Assignment — Reproduce the entries below character for character.

(Data)
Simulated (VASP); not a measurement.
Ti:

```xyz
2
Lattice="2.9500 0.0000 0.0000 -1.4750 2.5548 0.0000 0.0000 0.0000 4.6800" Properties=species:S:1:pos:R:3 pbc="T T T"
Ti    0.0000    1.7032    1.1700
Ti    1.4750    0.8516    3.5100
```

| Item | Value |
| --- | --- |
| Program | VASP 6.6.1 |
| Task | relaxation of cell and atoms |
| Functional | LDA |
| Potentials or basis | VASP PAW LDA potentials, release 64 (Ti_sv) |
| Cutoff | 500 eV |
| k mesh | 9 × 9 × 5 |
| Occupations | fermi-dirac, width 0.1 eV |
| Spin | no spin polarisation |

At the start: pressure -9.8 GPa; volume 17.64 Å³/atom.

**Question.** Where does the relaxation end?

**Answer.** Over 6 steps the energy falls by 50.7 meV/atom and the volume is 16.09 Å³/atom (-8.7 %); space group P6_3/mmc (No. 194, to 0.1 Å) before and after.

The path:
(End Data)

Result —
Simulated (VASP); not a measurement.
Ti:

```xyz
2
Lattice="2.9500 0.0000 0.0000 -1.4750 2.5548 0.0000 0.0000 0.0000 4.6800" Properties=species:S:1:pos:R:3 pbc="T T T"
Ti    0.0000    1.7032    1.1700
Ti    1.4750    0.8516    3.5100
```

| Item | Value |
| --- | --- |
| Program | VASP 6.6.1 |
| Task | relaxation of cell and atoms |
| Functional | LDA |
| Potentials or basis | VASP PAW LDA potentials, release 64 (Ti_sv) |
| Cutoff | 500 eV |
| k mesh | 9 × 9 × 5 |
| Occupations | fermi-dirac, width 0.1 eV |
| Spin | no spin polarisation |

At the start: pressure -9.8 GPa; volume 17.64 Å³/atom.

**Question.** Where does the relaxation end?

**Answer.** Over 6 steps the energy falls by 50.7 meV/atom and the volume is 16.09 Å³/atom (-8.7 %); space group P6_3/mmc (No. 194, to 0.1 Å) before and after.

The path:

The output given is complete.